__DATA EXTRACT__:
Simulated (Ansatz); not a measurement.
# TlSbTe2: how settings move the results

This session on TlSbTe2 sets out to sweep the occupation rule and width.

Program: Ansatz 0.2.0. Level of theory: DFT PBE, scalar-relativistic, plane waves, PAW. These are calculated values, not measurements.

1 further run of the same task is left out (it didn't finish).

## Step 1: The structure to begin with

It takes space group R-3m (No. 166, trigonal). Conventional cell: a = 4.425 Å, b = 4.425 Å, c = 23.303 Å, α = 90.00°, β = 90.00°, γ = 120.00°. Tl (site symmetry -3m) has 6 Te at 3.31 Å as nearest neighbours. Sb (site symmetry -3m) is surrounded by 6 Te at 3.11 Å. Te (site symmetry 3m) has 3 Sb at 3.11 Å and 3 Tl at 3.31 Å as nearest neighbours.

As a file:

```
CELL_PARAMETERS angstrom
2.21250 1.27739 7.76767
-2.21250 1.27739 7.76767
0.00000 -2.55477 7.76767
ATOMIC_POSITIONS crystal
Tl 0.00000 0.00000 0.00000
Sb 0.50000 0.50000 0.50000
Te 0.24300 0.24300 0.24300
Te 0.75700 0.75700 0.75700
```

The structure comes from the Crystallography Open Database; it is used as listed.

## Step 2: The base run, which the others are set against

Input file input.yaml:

__ASSIGNMENT__: Whatever appears in the lines above should be copied exactly.

__RESULT__:
Simulated (Ansatz); not a measurement.
# TlSbTe2: how settings move the results

This session on TlSbTe2 sets out to sweep the occupation rule and width.

Program: Ansatz 0.2.0. Level of theory: DFT PBE, scalar-relativistic, plane waves, PAW. These are calculated values, not measurements.

1 further run of the same task is left out (it didn't finish).

## Step 1: The structure to begin with

It takes space group R-3m (No. 166, trigonal). Conventional cell: a = 4.425 Å, b = 4.425 Å, c = 23.303 Å, α = 90.00°, β = 90.00°, γ = 120.00°. Tl (site symmetry -3m) has 6 Te at 3.31 Å as nearest neighbours. Sb (site symmetry -3m) is surrounded by 6 Te at 3.11 Å. Te (site symmetry 3m) has 3 Sb at 3.11 Å and 3 Tl at 3.31 Å as nearest neighbours.

As a file:

```
CELL_PARAMETERS angstrom
2.21250 1.27739 7.76767
-2.21250 1.27739 7.76767
0.00000 -2.55477 7.76767
ATOMIC_POSITIONS crystal
Tl 0.00000 0.00000 0.00000
Sb 0.50000 0.50000 0.50000
Te 0.24300 0.24300 0.24300
Te 0.75700 0.75700 0.75700
```

The structure comes from the Crystallography Open Database; it is used as listed.

## Step 2: The base run, which the others are set against

Input file input.yaml:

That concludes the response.